» **ASSIGNMENT**
A verbatim reproduction of the lines below, from the line containing "- Spin: not polarised" through the line containing "Electrons near each", both ends included, is the whole required output.

» **STORED DATA**
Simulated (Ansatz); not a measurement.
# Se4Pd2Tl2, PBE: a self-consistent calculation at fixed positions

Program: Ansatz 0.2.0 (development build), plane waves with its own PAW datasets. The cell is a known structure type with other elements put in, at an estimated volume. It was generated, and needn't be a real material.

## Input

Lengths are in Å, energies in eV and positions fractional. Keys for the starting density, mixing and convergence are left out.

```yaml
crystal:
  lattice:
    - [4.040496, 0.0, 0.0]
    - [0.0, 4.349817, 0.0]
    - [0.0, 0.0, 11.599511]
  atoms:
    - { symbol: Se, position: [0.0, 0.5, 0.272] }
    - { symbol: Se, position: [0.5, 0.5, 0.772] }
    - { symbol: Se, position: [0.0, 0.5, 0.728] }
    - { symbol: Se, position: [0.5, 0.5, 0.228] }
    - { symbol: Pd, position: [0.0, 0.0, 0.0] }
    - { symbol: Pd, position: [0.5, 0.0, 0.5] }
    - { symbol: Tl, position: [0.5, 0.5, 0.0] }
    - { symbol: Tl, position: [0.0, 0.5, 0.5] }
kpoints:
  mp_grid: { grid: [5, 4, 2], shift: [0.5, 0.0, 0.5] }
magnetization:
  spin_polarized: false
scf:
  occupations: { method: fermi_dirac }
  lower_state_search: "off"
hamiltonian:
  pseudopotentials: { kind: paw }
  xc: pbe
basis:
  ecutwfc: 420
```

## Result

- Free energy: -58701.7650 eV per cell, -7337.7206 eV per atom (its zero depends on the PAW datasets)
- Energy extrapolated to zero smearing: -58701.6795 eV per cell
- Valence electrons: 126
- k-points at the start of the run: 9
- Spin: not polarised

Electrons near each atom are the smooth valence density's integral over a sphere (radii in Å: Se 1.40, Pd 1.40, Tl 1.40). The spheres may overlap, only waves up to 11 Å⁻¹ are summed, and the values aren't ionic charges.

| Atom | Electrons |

» **WORKED SOLUTION**
- Spin: not polarised

Electrons near each atom are the smooth valence density's integral over a sphere (radii in Å: Se 1.40, Pd 1.40, Tl 1.40). The spheres may overlap, only waves up to 11 Å⁻¹ are summed, and the values aren't ionic charges.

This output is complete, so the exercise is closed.